▶ **WORK ITEM**:
What is needed is an exact copy of all the entries.

▶ **DATASET EXCERPTS**:
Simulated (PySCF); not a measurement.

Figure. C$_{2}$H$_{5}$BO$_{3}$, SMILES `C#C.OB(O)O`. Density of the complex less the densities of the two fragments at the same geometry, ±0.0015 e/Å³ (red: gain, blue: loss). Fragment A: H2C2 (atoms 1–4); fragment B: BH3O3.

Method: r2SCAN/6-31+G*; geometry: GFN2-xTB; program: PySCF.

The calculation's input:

▶ **ANSWER SPACE**:
Simulated (PySCF); not a measurement.

Figure. C$_{2}$H$_{5}$BO$_{3}$, SMILES `C#C.OB(O)O`. Density of the complex less the densities of the two fragments at the same geometry, ±0.0015 e/Å³ (red: gain, blue: loss). Fragment A: H2C2 (atoms 1–4); fragment B: BH3O3.

Method: r2SCAN/6-31+G*; geometry: GFN2-xTB; program: PySCF.

The calculation's input:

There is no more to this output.